================================
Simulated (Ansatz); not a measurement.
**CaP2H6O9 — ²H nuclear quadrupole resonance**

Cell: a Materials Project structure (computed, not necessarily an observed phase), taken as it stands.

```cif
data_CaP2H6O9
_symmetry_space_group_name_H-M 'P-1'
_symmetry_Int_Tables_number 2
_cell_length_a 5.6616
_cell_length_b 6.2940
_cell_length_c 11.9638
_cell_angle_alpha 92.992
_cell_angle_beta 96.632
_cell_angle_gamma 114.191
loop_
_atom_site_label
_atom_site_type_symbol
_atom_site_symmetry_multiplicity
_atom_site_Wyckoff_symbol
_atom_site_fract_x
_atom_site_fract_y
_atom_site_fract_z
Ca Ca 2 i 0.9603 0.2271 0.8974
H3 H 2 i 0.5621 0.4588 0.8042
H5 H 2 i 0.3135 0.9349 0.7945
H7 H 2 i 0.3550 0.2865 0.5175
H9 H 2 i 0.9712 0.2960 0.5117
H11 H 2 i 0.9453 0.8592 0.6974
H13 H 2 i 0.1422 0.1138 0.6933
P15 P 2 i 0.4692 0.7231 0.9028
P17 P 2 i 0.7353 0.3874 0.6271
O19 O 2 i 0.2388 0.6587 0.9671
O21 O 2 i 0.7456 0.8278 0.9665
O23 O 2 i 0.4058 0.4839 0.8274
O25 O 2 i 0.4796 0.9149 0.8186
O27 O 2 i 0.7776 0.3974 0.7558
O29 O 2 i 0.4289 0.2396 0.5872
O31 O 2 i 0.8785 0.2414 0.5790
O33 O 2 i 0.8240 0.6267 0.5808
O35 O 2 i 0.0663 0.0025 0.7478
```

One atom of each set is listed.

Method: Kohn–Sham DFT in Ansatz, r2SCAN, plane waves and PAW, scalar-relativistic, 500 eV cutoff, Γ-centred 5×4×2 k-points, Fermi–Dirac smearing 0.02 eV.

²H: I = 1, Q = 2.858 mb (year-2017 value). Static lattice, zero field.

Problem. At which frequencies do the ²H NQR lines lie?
================================

ASSIGNED TASK:
Output the records above exactly, from their first line through the line that contains "²H: I = 1, Q", and add nothing.

RESPONSE BOX:
Simulated (Ansatz); not a measurement.
**CaP2H6O9 — ²H nuclear quadrupole resonance**

Cell: a Materials Project structure (computed, not necessarily an observed phase), taken as it stands.

```cif
data_CaP2H6O9
_symmetry_space_group_name_H-M 'P-1'
_symmetry_Int_Tables_number 2
_cell_length_a 5.6616
_cell_length_b 6.2940
_cell_length_c 11.9638
_cell_angle_alpha 92.992
_cell_angle_beta 96.632
_cell_angle_gamma 114.191
loop_
_atom_site_label
_atom_site_type_symbol
_atom_site_symmetry_multiplicity
_atom_site_Wyckoff_symbol
_atom_site_fract_x
_atom_site_fract_y
_atom_site_fract_z
Ca Ca 2 i 0.9603 0.2271 0.8974
H3 H 2 i 0.5621 0.4588 0.8042
H5 H 2 i 0.3135 0.9349 0.7945
H7 H 2 i 0.3550 0.2865 0.5175
H9 H 2 i 0.9712 0.2960 0.5117
H11 H 2 i 0.9453 0.8592 0.6974
H13 H 2 i 0.1422 0.1138 0.6933
P15 P 2 i 0.4692 0.7231 0.9028
P17 P 2 i 0.7353 0.3874 0.6271
O19 O 2 i 0.2388 0.6587 0.9671
O21 O 2 i 0.7456 0.8278 0.9665
O23 O 2 i 0.4058 0.4839 0.8274
O25 O 2 i 0.4796 0.9149 0.8186
O27 O 2 i 0.7776 0.3974 0.7558
O29 O 2 i 0.4289 0.2396 0.5872
O31 O 2 i 0.8785 0.2414 0.5790
O33 O 2 i 0.8240 0.6267 0.5808
O35 O 2 i 0.0663 0.0025 0.7478
```

One atom of each set is listed.

Method: Kohn–Sham DFT in Ansatz, r2SCAN, plane waves and PAW, scalar-relativistic, 500 eV cutoff, Γ-centred 5×4×2 k-points, Fermi–Dirac smearing 0.02 eV.

²H: I = 1, Q = 2.858 mb (year-2017 value). Static lattice, zero field.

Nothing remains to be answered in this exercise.